────────────────────

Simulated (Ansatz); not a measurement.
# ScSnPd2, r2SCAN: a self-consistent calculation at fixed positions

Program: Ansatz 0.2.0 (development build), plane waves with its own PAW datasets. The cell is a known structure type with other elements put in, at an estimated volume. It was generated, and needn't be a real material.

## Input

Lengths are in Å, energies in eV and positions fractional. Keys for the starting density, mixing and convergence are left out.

────────────────────

TASK ITEM –
In the answer, the listing above should be restated word for word.

RESULT –
Simulated (Ansatz); not a measurement.
# ScSnPd2, r2SCAN: a self-consistent calculation at fixed positions

Program: Ansatz 0.2.0 (development build), plane waves with its own PAW datasets. The cell is a known structure type with other elements put in, at an estimated volume. It was generated, and needn't be a real material.

## Input

Lengths are in Å, energies in eV and positions fractional. Keys for the starting density, mixing and convergence are left out.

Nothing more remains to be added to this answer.